WORK INSTRUCTION: Lines from the beginning of the entries up to and including the one with "Zero-point change 2.4" must be duplicated word for word; leave out all others.

Segment Start: DATASET

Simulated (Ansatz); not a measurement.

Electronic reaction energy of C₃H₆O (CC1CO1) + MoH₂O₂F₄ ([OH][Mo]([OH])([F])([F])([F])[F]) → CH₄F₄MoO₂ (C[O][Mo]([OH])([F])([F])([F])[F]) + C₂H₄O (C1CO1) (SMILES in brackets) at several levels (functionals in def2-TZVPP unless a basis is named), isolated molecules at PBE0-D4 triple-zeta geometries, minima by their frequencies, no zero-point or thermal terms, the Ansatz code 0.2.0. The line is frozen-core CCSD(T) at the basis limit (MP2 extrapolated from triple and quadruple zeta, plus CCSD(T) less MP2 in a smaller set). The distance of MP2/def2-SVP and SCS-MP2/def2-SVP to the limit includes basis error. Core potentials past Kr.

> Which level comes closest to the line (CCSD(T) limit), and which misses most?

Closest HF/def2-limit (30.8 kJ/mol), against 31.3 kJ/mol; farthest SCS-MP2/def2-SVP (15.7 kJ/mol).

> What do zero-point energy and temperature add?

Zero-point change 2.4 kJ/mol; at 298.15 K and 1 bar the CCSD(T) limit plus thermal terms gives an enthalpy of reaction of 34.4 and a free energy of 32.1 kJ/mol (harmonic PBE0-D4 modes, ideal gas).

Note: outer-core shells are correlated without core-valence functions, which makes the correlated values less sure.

Segment End: DATASET

RESPONSE AREA:
Simulated (Ansatz); not a measurement.

Electronic reaction energy of C₃H₆O (CC1CO1) + MoH₂O₂F₄ ([OH][Mo]([OH])([F])([F])([F])[F]) → CH₄F₄MoO₂ (C[O][Mo]([OH])([F])([F])([F])[F]) + C₂H₄O (C1CO1) (SMILES in brackets) at several levels (functionals in def2-TZVPP unless a basis is named), isolated molecules at PBE0-D4 triple-zeta geometries, minima by their frequencies, no zero-point or thermal terms, the Ansatz code 0.2.0. The line is frozen-core CCSD(T) at the basis limit (MP2 extrapolated from triple and quadruple zeta, plus CCSD(T) less MP2 in a smaller set). The distance of MP2/def2-SVP and SCS-MP2/def2-SVP to the limit includes basis error. Core potentials past Kr.

> Which level comes closest to the line (CCSD(T) limit), and which misses most?

Closest HF/def2-limit (30.8 kJ/mol), against 31.3 kJ/mol; farthest SCS-MP2/def2-SVP (15.7 kJ/mol).

> What do zero-point energy and temperature add?

Zero-point change 2.4 kJ/mol; at 298.15 K and 1 bar the CCSD(T) limit plus thermal terms gives an enthalpy of reaction of 34.4 and a free energy of 32.1 kJ/mol (harmonic PBE0-D4 modes, ideal gas).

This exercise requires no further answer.